*** Records shown Section Begins ***

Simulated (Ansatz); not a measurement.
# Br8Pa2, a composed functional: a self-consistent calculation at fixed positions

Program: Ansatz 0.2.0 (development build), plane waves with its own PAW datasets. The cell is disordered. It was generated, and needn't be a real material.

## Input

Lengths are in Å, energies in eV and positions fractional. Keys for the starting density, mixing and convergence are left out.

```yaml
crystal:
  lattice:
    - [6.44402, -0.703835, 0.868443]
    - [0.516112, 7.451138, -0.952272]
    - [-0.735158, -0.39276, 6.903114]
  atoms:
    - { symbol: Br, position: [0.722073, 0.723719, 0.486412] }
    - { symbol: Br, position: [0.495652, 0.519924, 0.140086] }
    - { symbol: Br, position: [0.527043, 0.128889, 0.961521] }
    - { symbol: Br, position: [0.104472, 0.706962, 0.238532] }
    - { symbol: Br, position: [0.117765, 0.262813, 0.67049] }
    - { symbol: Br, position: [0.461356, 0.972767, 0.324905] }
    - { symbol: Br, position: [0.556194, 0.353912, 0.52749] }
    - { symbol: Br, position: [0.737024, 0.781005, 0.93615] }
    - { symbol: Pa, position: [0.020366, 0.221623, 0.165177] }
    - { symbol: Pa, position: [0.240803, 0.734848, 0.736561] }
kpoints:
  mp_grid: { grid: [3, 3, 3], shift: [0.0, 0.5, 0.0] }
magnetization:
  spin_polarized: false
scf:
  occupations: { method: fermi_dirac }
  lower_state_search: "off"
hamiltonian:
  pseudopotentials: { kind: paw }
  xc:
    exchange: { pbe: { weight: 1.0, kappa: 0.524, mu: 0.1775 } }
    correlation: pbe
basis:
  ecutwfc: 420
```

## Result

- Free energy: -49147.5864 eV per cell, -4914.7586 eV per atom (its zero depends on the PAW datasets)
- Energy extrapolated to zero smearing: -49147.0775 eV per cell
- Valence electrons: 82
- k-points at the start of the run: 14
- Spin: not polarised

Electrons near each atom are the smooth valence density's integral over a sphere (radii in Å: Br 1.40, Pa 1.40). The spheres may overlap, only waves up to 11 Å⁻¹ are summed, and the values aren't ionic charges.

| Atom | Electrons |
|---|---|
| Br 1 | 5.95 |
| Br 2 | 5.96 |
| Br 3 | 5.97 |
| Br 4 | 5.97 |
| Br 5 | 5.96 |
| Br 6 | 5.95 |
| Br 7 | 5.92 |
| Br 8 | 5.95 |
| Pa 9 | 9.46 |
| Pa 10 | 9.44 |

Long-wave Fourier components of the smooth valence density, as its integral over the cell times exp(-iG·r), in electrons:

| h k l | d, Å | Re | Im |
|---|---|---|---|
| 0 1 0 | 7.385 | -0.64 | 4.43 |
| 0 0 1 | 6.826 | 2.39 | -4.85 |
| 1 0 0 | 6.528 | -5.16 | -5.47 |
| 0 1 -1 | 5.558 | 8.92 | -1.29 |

*** Records shown Section Ends ***

__Exercise__:
Above is a listing; print exactly its lines from the one with "Pa 9 | 9.46 |" through the one with "-5.16 | -5.47 |", and no other lines.

__Solution__:
| Pa 9 | 9.46 |
| Pa 10 | 9.44 |

Long-wave Fourier components of the smooth valence density, as its integral over the cell times exp(-iG·r), in electrons:

| h k l | d, Å | Re | Im |
|---|---|---|---|
| 0 1 0 | 7.385 | -0.64 | 4.43 |
| 0 0 1 | 6.826 | 2.39 | -4.85 |
| 1 0 0 | 6.528 | -5.16 | -5.47 |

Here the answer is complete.